:: Recorded information
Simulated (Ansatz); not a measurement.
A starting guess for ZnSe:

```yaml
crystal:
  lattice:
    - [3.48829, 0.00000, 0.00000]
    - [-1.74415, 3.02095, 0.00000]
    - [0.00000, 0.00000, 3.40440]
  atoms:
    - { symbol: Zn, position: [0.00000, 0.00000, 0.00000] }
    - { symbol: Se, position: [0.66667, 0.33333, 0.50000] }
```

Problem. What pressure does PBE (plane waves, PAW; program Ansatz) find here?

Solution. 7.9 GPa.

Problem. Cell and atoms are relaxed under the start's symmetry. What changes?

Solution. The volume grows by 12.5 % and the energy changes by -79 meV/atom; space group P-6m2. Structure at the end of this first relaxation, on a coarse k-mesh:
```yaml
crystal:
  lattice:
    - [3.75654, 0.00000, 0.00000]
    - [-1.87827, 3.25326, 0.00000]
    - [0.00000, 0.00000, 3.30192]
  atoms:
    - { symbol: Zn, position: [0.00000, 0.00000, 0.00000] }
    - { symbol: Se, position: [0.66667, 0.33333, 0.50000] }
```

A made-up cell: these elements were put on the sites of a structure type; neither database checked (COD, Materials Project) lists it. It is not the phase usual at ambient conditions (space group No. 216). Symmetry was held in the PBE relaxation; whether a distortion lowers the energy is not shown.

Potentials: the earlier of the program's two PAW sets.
::::

• _Action item_
Starting at the first line of the material above, reproduce each line exactly up to and including the line with "Problem. Cell and".

• _Task answer_
Simulated (Ansatz); not a measurement.
A starting guess for ZnSe:

```yaml
crystal:
  lattice:
    - [3.48829, 0.00000, 0.00000]
    - [-1.74415, 3.02095, 0.00000]
    - [0.00000, 0.00000, 3.40440]
  atoms:
    - { symbol: Zn, position: [0.00000, 0.00000, 0.00000] }
    - { symbol: Se, position: [0.66667, 0.33333, 0.50000] }
```

Problem. What pressure does PBE (plane waves, PAW; program Ansatz) find here?

Solution. 7.9 GPa.

Problem. Cell and atoms are relaxed under the start's symmetry. What changes?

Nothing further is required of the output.